=====

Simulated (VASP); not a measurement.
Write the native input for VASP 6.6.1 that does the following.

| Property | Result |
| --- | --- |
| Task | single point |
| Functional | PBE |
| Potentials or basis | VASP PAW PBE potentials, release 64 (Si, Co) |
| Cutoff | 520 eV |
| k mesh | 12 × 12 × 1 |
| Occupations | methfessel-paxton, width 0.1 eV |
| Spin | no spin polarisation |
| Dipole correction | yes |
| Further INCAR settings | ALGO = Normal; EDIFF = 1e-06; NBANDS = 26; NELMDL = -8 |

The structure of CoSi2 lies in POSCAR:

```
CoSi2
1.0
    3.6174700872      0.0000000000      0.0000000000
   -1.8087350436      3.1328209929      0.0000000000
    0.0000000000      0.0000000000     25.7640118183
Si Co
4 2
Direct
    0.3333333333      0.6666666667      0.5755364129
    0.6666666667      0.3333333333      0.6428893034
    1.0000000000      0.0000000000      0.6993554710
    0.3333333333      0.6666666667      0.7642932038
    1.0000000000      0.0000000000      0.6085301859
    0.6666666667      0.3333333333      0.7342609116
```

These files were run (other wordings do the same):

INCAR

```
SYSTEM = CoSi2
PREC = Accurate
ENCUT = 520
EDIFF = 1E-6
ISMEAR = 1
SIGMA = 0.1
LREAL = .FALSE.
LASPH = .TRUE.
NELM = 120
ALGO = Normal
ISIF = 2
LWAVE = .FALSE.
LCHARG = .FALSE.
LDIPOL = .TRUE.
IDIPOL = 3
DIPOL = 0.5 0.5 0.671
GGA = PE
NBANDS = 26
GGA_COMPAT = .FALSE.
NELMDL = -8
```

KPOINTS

=====

Restate the whole of the material exactly.

EXERCISE RESULT:
Simulated (VASP); not a measurement.
Write the native input for VASP 6.6.1 that does the following.

| Property | Result |
| --- | --- |
| Task | single point |
| Functional | PBE |
| Potentials or basis | VASP PAW PBE potentials, release 64 (Si, Co) |
| Cutoff | 520 eV |
| k mesh | 12 × 12 × 1 |
| Occupations | methfessel-paxton, width 0.1 eV |
| Spin | no spin polarisation |
| Dipole correction | yes |
| Further INCAR settings | ALGO = Normal; EDIFF = 1e-06; NBANDS = 26; NELMDL = -8 |

The structure of CoSi2 lies in POSCAR:

```
CoSi2
1.0
    3.6174700872      0.0000000000      0.0000000000
   -1.8087350436      3.1328209929      0.0000000000
    0.0000000000      0.0000000000     25.7640118183
Si Co
4 2
Direct
    0.3333333333      0.6666666667      0.5755364129
    0.6666666667      0.3333333333      0.6428893034
    1.0000000000      0.0000000000      0.6993554710
    0.3333333333      0.6666666667      0.7642932038
    1.0000000000      0.0000000000      0.6085301859
    0.6666666667      0.3333333333      0.7342609116
```

These files were run (other wordings do the same):

INCAR

```
SYSTEM = CoSi2
PREC = Accurate
ENCUT = 520
EDIFF = 1E-6
ISMEAR = 1
SIGMA = 0.1
LREAL = .FALSE.
LASPH = .TRUE.
NELM = 120
ALGO = Normal
ISIF = 2
LWAVE = .FALSE.
LCHARG = .FALSE.
LDIPOL = .TRUE.
IDIPOL = 3
DIPOL = 0.5 0.5 0.671
GGA = PE
NBANDS = 26
GGA_COMPAT = .FALSE.
NELMDL = -8
```

KPOINTS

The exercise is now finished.